▶ Brief: Transcribe the lines from the start of the data below through the line with "Q: Is the complex bound, and by how much?", word for word and nothing more.

▶ Source data:
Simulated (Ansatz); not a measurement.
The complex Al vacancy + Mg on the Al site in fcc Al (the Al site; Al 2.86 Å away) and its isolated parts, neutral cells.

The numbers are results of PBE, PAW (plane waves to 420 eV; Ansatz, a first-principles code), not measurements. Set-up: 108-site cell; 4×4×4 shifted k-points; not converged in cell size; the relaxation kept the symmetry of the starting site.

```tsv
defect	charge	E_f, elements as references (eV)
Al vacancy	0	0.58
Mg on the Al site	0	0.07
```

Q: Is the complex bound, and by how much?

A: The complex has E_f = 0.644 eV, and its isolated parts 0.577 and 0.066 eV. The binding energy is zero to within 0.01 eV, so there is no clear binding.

▶ Task answer:
Simulated (Ansatz); not a measurement.
The complex Al vacancy + Mg on the Al site in fcc Al (the Al site; Al 2.86 Å away) and its isolated parts, neutral cells.

The numbers are results of PBE, PAW (plane waves to 420 eV; Ansatz, a first-principles code), not measurements. Set-up: 108-site cell; 4×4×4 shifted k-points; not converged in cell size; the relaxation kept the symmetry of the starting site.

```tsv
defect	charge	E_f, elements as references (eV)
Al vacancy	0	0.58
Mg on the Al site	0	0.07
```

Q: Is the complex bound, and by how much?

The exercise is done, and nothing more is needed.